LISTED RECORDS:
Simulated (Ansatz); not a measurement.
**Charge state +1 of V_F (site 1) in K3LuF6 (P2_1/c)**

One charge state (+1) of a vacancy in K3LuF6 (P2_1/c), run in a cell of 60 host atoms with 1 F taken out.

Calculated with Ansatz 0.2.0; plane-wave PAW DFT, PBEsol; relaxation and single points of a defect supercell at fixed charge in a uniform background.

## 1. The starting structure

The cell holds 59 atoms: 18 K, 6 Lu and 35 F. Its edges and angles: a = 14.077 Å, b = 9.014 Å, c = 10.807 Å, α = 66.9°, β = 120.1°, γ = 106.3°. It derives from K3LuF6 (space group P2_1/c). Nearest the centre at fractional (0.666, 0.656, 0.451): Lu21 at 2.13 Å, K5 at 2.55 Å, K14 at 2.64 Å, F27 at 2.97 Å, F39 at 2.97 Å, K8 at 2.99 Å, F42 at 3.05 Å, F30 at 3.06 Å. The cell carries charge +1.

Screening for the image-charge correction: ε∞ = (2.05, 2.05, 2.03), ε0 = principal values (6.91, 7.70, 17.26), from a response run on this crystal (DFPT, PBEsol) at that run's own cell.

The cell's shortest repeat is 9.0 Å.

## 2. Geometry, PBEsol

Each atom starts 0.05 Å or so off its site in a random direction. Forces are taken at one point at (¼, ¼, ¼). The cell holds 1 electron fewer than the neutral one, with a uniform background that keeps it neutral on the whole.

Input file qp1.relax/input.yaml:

WORK TASK: Begin with the first line of the listing above and write out each line exactly, ending with the line that contains "Each atom starts".

YOUR SOLUTION:
Simulated (Ansatz); not a measurement.
**Charge state +1 of V_F (site 1) in K3LuF6 (P2_1/c)**

One charge state (+1) of a vacancy in K3LuF6 (P2_1/c), run in a cell of 60 host atoms with 1 F taken out.

Calculated with Ansatz 0.2.0; plane-wave PAW DFT, PBEsol; relaxation and single points of a defect supercell at fixed charge in a uniform background.

## 1. The starting structure

The cell holds 59 atoms: 18 K, 6 Lu and 35 F. Its edges and angles: a = 14.077 Å, b = 9.014 Å, c = 10.807 Å, α = 66.9°, β = 120.1°, γ = 106.3°. It derives from K3LuF6 (space group P2_1/c). Nearest the centre at fractional (0.666, 0.656, 0.451): Lu21 at 2.13 Å, K5 at 2.55 Å, K14 at 2.64 Å, F27 at 2.97 Å, F39 at 2.97 Å, K8 at 2.99 Å, F42 at 3.05 Å, F30 at 3.06 Å. The cell carries charge +1.

Screening for the image-charge correction: ε∞ = (2.05, 2.05, 2.03), ε0 = principal values (6.91, 7.70, 17.26), from a response run on this crystal (DFPT, PBEsol) at that run's own cell.

The cell's shortest repeat is 9.0 Å.

## 2. Geometry, PBEsol

Each atom starts 0.05 Å or so off its site in a random direction. Forces are taken at one point at (¼, ¼, ¼). The cell holds 1 electron fewer than the neutral one, with a uniform background that keeps it neutral on the whole.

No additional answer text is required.